Work order
Restate each entry shown beneath this instruction, keeping its wording intact.

----------

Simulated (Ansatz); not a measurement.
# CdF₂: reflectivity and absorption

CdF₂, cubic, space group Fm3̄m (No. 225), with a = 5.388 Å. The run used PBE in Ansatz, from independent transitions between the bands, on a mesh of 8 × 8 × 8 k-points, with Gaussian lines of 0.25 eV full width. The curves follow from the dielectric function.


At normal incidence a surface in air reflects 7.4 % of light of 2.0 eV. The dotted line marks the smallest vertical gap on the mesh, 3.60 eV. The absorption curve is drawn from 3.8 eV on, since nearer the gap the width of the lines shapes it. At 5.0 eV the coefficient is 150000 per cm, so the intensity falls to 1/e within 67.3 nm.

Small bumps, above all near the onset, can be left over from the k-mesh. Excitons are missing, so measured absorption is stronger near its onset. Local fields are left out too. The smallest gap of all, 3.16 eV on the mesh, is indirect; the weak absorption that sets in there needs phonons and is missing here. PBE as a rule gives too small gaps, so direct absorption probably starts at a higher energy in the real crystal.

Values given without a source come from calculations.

----------

Solution
Simulated (Ansatz); not a measurement.
# CdF₂: reflectivity and absorption

CdF₂, cubic, space group Fm3̄m (No. 225), with a = 5.388 Å. The run used PBE in Ansatz, from independent transitions between the bands, on a mesh of 8 × 8 × 8 k-points, with Gaussian lines of 0.25 eV full width. The curves follow from the dielectric function.


At normal incidence a surface in air reflects 7.4 % of light of 2.0 eV. The dotted line marks the smallest vertical gap on the mesh, 3.60 eV. The absorption curve is drawn from 3.8 eV on, since nearer the gap the width of the lines shapes it. At 5.0 eV the coefficient is 150000 per cm, so the intensity falls to 1/e within 67.3 nm.

Small bumps, above all near the onset, can be left over from the k-mesh. Excitons are missing, so measured absorption is stronger near its onset. Local fields are left out too. The smallest gap of all, 3.16 eV on the mesh, is indirect; the weak absorption that sets in there needs phonons and is missing here. PBE as a rule gives too small gaps, so direct absorption probably starts at a higher energy in the real crystal.

Values given without a source come from calculations.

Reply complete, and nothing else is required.